**** SUPPLIED ENTRIES

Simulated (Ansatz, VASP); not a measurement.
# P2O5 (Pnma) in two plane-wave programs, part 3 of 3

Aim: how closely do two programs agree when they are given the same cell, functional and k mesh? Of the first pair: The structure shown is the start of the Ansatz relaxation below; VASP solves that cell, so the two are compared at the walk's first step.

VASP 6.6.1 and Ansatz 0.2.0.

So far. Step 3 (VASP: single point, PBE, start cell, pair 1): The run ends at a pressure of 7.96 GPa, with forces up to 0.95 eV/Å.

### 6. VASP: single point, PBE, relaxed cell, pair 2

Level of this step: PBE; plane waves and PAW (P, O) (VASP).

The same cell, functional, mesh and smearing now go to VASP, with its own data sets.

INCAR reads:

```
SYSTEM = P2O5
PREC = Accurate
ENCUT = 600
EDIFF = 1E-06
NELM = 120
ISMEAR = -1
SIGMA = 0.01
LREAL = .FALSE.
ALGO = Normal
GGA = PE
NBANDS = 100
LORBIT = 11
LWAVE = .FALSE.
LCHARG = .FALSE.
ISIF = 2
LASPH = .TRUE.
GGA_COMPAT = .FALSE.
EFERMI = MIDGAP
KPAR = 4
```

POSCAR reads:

********

Return the complete material exactly as it reads.

EXERCISE SOLUTION
Simulated (Ansatz, VASP); not a measurement.
# P2O5 (Pnma) in two plane-wave programs, part 3 of 3

Aim: how closely do two programs agree when they are given the same cell, functional and k mesh? Of the first pair: The structure shown is the start of the Ansatz relaxation below; VASP solves that cell, so the two are compared at the walk's first step.

VASP 6.6.1 and Ansatz 0.2.0.

So far. Step 3 (VASP: single point, PBE, start cell, pair 1): The run ends at a pressure of 7.96 GPa, with forces up to 0.95 eV/Å.

### 6. VASP: single point, PBE, relaxed cell, pair 2

Level of this step: PBE; plane waves and PAW (P, O) (VASP).

The same cell, functional, mesh and smearing now go to VASP, with its own data sets.

INCAR reads:

```
SYSTEM = P2O5
PREC = Accurate
ENCUT = 600
EDIFF = 1E-06
NELM = 120
ISMEAR = -1
SIGMA = 0.01
LREAL = .FALSE.
ALGO = Normal
GGA = PE
NBANDS = 100
LORBIT = 11
LWAVE = .FALSE.
LCHARG = .FALSE.
ISIF = 2
LASPH = .TRUE.
GGA_COMPAT = .FALSE.
EFERMI = MIDGAP
KPAR = 4
```

POSCAR reads:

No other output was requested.